_Required action_: Write out exactly the lines of the entries below, from the first through the line containing "Caution: at this", and nothing beyond them.

── Study material

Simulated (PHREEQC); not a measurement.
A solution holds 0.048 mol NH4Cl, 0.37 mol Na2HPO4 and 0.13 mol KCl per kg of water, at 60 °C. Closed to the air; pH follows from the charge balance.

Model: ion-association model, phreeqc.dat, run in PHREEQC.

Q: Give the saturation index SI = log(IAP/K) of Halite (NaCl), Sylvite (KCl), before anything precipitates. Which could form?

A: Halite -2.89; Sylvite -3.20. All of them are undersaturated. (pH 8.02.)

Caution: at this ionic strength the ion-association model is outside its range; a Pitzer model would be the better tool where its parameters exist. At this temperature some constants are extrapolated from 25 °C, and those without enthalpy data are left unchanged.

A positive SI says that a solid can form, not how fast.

────

_Exercise response_:
Simulated (PHREEQC); not a measurement.
A solution holds 0.048 mol NH4Cl, 0.37 mol Na2HPO4 and 0.13 mol KCl per kg of water, at 60 °C. Closed to the air; pH follows from the charge balance.

Model: ion-association model, phreeqc.dat, run in PHREEQC.

Q: Give the saturation index SI = log(IAP/K) of Halite (NaCl), Sylvite (KCl), before anything precipitates. Which could form?

A: Halite -2.89; Sylvite -3.20. All of them are undersaturated. (pH 8.02.)

Caution: at this ionic strength the ion-association model is outside its range; a Pitzer model would be the better tool where its parameters exist. At this temperature some constants are extrapolated from 25 °C, and those without enthalpy data are left unchanged.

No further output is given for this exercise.